Provided material ▸
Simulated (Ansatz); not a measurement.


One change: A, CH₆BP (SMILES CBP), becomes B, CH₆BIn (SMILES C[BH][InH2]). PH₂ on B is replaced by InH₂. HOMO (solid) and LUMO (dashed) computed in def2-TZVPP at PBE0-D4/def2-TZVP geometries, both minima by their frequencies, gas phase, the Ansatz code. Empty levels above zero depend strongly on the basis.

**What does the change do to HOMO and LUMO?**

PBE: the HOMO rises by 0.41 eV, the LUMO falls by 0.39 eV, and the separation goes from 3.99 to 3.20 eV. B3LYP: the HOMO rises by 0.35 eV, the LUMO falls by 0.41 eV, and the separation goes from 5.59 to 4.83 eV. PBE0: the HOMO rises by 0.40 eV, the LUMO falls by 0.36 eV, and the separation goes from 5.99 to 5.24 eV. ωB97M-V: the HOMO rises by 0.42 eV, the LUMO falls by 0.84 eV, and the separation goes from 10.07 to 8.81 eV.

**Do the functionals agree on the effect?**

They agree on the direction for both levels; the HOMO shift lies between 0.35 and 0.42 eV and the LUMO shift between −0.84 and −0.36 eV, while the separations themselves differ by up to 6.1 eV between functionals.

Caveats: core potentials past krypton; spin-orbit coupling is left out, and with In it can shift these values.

Task item ▸ Nothing but the lines from the start of the data through the line holding "One change: A, CH₆BP" should be restated, and each one exactly.

Exercise answer ▸
Simulated (Ansatz); not a measurement.


One change: A, CH₆BP (SMILES CBP), becomes B, CH₆BIn (SMILES C[BH][InH2]). PH₂ on B is replaced by InH₂. HOMO (solid) and LUMO (dashed) computed in def2-TZVPP at PBE0-D4/def2-TZVP geometries, both minima by their frequencies, gas phase, the Ansatz code. Empty levels above zero depend strongly on the basis.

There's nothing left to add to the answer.